▶ Work task
Would you output the entries below only from the line containing "A: GaAs (space" through the line containing "A (67.0 GPa)", exactly as they stand and with both ends included?

(Entries shown begins)
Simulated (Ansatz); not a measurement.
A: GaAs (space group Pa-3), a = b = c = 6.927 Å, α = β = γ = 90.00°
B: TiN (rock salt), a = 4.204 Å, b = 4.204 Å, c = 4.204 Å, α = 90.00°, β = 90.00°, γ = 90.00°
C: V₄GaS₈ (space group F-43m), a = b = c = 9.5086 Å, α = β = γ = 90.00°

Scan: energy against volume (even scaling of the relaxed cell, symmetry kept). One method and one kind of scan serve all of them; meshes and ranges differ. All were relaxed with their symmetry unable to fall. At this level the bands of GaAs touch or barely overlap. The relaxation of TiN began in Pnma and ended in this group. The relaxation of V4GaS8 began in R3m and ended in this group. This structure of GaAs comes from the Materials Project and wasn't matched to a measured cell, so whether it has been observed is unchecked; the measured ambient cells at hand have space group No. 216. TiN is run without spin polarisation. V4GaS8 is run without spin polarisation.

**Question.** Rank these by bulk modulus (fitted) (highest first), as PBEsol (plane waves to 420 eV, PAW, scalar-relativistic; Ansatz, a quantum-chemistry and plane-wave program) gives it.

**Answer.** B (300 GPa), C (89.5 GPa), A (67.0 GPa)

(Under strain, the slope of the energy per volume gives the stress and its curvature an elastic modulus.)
(Entries shown ends)

▶ Task result
A: GaAs (space group Pa-3), a = b = c = 6.927 Å, α = β = γ = 90.00°
B: TiN (rock salt), a = 4.204 Å, b = 4.204 Å, c = 4.204 Å, α = 90.00°, β = 90.00°, γ = 90.00°
C: V₄GaS₈ (space group F-43m), a = b = c = 9.5086 Å, α = β = γ = 90.00°

Scan: energy against volume (even scaling of the relaxed cell, symmetry kept). One method and one kind of scan serve all of them; meshes and ranges differ. All were relaxed with their symmetry unable to fall. At this level the bands of GaAs touch or barely overlap. The relaxation of TiN began in Pnma and ended in this group. The relaxation of V4GaS8 began in R3m and ended in this group. This structure of GaAs comes from the Materials Project and wasn't matched to a measured cell, so whether it has been observed is unchecked; the measured ambient cells at hand have space group No. 216. TiN is run without spin polarisation. V4GaS8 is run without spin polarisation.

**Question.** Rank these by bulk modulus (fitted) (highest first), as PBEsol (plane waves to 420 eV, PAW, scalar-relativistic; Ansatz, a quantum-chemistry and plane-wave program) gives it.

**Answer.** B (300 GPa), C (89.5 GPa), A (67.0 GPa)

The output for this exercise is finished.